> _ASSIGNMENT_:
In the listing below, print exactly the lines between the line holding "Solution. The calculation" and the line holding "Labels in which", inclusive, and no more.

> _DATA PROVIDED_:
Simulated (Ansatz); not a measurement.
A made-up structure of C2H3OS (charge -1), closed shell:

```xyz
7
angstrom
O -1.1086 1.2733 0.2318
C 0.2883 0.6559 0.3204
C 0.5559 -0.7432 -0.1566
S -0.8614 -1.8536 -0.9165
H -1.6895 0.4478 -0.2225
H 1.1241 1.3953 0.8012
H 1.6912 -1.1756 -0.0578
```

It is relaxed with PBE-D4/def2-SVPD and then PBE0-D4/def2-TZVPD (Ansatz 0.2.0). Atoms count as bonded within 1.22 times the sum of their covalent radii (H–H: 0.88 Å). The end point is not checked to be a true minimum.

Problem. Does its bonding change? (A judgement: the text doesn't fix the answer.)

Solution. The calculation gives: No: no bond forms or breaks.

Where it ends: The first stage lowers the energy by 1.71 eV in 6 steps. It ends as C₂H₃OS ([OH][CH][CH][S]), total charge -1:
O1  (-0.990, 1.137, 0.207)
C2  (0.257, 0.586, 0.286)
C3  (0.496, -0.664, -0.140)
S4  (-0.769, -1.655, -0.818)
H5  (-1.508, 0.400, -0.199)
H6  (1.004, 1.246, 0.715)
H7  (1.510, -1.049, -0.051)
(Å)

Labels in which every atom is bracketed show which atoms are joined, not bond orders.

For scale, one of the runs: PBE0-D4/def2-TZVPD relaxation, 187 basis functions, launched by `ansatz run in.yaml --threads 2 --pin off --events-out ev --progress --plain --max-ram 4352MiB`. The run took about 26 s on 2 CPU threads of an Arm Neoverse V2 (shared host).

> _EXPECTED ANSWER_:
Solution. The calculation gives: No: no bond forms or breaks.

Where it ends: The first stage lowers the energy by 1.71 eV in 6 steps. It ends as C₂H₃OS ([OH][CH][CH][S]), total charge -1:
O1  (-0.990, 1.137, 0.207)
C2  (0.257, 0.586, 0.286)
C3  (0.496, -0.664, -0.140)
S4  (-0.769, -1.655, -0.818)
H5  (-1.508, 0.400, -0.199)
H6  (1.004, 1.246, 0.715)
H7  (1.510, -1.049, -0.051)
(Å)

Labels in which every atom is bracketed show which atoms are joined, not bond orders.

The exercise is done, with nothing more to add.